In the listing below, every entry should be duplicated exactly.

++++

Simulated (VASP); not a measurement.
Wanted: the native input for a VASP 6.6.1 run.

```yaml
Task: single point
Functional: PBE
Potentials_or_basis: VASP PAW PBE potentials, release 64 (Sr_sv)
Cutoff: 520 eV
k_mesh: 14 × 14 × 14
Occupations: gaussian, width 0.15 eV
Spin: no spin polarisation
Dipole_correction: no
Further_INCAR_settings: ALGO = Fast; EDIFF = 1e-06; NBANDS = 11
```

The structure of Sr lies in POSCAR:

++++

### SOLUTION
Simulated (VASP); not a measurement.
Wanted: the native input for a VASP 6.6.1 run.

```yaml
Task: single point
Functional: PBE
Potentials_or_basis: VASP PAW PBE potentials, release 64 (Sr_sv)
Cutoff: 520 eV
k_mesh: 14 × 14 × 14
Occupations: gaussian, width 0.15 eV
Spin: no spin polarisation
Dipole_correction: no
Further_INCAR_settings: ALGO = Fast; EDIFF = 1e-06; NBANDS = 11
```

The structure of Sr lies in POSCAR:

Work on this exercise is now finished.